◆ **Dataset records**:
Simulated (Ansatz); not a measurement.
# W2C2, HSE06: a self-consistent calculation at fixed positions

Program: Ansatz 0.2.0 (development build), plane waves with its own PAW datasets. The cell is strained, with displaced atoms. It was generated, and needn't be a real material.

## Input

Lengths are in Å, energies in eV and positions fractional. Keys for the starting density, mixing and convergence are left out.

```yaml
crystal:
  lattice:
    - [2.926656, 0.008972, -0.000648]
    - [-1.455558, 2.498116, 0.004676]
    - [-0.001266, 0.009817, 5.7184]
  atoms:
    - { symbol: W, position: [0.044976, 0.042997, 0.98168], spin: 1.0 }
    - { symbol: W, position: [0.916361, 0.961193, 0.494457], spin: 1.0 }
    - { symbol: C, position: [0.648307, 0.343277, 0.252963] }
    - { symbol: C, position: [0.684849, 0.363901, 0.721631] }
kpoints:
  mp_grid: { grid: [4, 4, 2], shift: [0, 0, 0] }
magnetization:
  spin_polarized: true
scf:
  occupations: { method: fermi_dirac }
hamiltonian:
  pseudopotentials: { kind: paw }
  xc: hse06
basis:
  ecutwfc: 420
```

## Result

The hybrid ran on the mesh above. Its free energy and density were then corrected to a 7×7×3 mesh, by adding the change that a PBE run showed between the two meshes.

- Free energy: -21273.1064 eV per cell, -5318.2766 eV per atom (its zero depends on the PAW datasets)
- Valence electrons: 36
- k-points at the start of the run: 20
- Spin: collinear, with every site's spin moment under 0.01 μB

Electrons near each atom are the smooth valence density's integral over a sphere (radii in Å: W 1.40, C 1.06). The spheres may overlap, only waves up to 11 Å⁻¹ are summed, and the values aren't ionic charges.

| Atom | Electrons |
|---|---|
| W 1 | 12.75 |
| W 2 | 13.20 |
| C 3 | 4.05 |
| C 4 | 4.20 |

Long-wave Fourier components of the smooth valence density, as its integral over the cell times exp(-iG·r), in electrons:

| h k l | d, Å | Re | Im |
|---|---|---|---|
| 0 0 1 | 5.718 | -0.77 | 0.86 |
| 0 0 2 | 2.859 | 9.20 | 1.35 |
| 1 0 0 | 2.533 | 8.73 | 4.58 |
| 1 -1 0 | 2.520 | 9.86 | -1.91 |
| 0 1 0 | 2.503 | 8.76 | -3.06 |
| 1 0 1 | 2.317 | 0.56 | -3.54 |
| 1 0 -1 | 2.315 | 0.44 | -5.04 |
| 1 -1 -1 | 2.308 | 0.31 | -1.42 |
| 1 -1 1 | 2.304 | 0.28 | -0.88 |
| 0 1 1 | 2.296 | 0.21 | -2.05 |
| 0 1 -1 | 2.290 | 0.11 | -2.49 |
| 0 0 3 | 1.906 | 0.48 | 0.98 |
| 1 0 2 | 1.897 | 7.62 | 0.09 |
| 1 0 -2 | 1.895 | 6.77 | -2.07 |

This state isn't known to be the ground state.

◆ **Work item**: Write out again, exactly, the lines from the start of the entries up to and including the one with "- k-points at the start of the run: 20". Nothing else belongs in the reply.

◆ **Exercise result**:
Simulated (Ansatz); not a measurement.
# W2C2, HSE06: a self-consistent calculation at fixed positions

Program: Ansatz 0.2.0 (development build), plane waves with its own PAW datasets. The cell is strained, with displaced atoms. It was generated, and needn't be a real material.

## Input

Lengths are in Å, energies in eV and positions fractional. Keys for the starting density, mixing and convergence are left out.

```yaml
crystal:
  lattice:
    - [2.926656, 0.008972, -0.000648]
    - [-1.455558, 2.498116, 0.004676]
    - [-0.001266, 0.009817, 5.7184]
  atoms:
    - { symbol: W, position: [0.044976, 0.042997, 0.98168], spin: 1.0 }
    - { symbol: W, position: [0.916361, 0.961193, 0.494457], spin: 1.0 }
    - { symbol: C, position: [0.648307, 0.343277, 0.252963] }
    - { symbol: C, position: [0.684849, 0.363901, 0.721631] }
kpoints:
  mp_grid: { grid: [4, 4, 2], shift: [0, 0, 0] }
magnetization:
  spin_polarized: true
scf:
  occupations: { method: fermi_dirac }
hamiltonian:
  pseudopotentials: { kind: paw }
  xc: hse06
basis:
  ecutwfc: 420
```

## Result

The hybrid ran on the mesh above. Its free energy and density were then corrected to a 7×7×3 mesh, by adding the change that a PBE run showed between the two meshes.

- Free energy: -21273.1064 eV per cell, -5318.2766 eV per atom (its zero depends on the PAW datasets)
- Valence electrons: 36
- k-points at the start of the run: 20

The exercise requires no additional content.